=== Begin Enclosure ===

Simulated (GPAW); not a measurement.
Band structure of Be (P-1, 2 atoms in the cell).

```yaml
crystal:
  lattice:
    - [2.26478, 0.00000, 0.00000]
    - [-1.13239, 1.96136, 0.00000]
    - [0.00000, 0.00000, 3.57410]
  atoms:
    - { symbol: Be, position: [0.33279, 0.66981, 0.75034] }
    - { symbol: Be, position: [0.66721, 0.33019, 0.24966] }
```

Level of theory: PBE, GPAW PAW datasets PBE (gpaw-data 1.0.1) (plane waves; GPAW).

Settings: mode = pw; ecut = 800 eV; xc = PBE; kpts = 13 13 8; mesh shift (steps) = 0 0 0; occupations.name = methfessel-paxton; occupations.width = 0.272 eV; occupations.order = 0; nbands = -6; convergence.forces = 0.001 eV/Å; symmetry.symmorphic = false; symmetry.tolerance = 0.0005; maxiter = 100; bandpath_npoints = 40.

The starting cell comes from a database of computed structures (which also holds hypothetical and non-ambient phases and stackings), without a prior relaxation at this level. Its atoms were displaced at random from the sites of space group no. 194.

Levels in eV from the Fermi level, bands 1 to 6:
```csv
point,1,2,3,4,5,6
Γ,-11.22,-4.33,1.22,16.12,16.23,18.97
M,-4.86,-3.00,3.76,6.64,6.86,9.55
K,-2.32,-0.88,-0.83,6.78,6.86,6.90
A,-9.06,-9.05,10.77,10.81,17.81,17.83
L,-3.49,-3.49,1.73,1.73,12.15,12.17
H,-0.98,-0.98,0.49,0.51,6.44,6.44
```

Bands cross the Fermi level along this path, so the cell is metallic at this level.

=== End Enclosure ===

Work instruction →
Your answer must be the lines from the first line of the records through the line containing "Settings: mode = pw;", copied exactly.

Task result →
Simulated (GPAW); not a measurement.
Band structure of Be (P-1, 2 atoms in the cell).

```yaml
crystal:
  lattice:
    - [2.26478, 0.00000, 0.00000]
    - [-1.13239, 1.96136, 0.00000]
    - [0.00000, 0.00000, 3.57410]
  atoms:
    - { symbol: Be, position: [0.33279, 0.66981, 0.75034] }
    - { symbol: Be, position: [0.66721, 0.33019, 0.24966] }
```

Level of theory: PBE, GPAW PAW datasets PBE (gpaw-data 1.0.1) (plane waves; GPAW).

Settings: mode = pw; ecut = 800 eV; xc = PBE; kpts = 13 13 8; mesh shift (steps) = 0 0 0; occupations.name = methfessel-paxton; occupations.width = 0.272 eV; occupations.order = 0; nbands = -6; convergence.forces = 0.001 eV/Å; symmetry.symmorphic = false; symmetry.tolerance = 0.0005; maxiter = 100; bandpath_npoints = 40.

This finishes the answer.